**Record excerpts**
◆ ◆ ◆ ◆ ◆ ◆ ◆
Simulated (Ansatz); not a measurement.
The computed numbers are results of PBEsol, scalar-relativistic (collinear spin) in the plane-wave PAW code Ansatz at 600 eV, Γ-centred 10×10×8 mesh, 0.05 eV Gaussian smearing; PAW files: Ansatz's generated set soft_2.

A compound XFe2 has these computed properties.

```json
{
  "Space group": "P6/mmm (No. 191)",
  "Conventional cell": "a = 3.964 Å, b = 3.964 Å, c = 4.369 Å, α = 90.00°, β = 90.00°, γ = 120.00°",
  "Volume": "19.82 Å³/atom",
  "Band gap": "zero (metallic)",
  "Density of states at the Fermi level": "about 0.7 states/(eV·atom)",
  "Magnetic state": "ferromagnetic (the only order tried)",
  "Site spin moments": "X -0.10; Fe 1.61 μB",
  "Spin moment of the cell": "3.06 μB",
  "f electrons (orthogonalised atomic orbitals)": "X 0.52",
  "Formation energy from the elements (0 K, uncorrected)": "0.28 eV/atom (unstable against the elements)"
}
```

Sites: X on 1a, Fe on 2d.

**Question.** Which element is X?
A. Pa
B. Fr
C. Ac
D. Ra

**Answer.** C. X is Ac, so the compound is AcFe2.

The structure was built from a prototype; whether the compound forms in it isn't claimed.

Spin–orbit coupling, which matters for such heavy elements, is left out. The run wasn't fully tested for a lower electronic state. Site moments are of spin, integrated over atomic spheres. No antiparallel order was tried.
◆ ◆ ◆ ◆ ◆ ◆ ◆

**Action item**
Print, unaltered, every line from the beginning of the material down to the line with "The structure was".

**Your solution**
Simulated (Ansatz); not a measurement.
The computed numbers are results of PBEsol, scalar-relativistic (collinear spin) in the plane-wave PAW code Ansatz at 600 eV, Γ-centred 10×10×8 mesh, 0.05 eV Gaussian smearing; PAW files: Ansatz's generated set soft_2.

A compound XFe2 has these computed properties.

```json
{
  "Space group": "P6/mmm (No. 191)",
  "Conventional cell": "a = 3.964 Å, b = 3.964 Å, c = 4.369 Å, α = 90.00°, β = 90.00°, γ = 120.00°",
  "Volume": "19.82 Å³/atom",
  "Band gap": "zero (metallic)",
  "Density of states at the Fermi level": "about 0.7 states/(eV·atom)",
  "Magnetic state": "ferromagnetic (the only order tried)",
  "Site spin moments": "X -0.10; Fe 1.61 μB",
  "Spin moment of the cell": "3.06 μB",
  "f electrons (orthogonalised atomic orbitals)": "X 0.52",
  "Formation energy from the elements (0 K, uncorrected)": "0.28 eV/atom (unstable against the elements)"
}
```

Sites: X on 1a, Fe on 2d.

**Question.** Which element is X?
A. Pa
B. Fr
C. Ac
D. Ra

**Answer.** C. X is Ac, so the compound is AcFe2.

The structure was built from a prototype; whether the compound forms in it isn't claimed.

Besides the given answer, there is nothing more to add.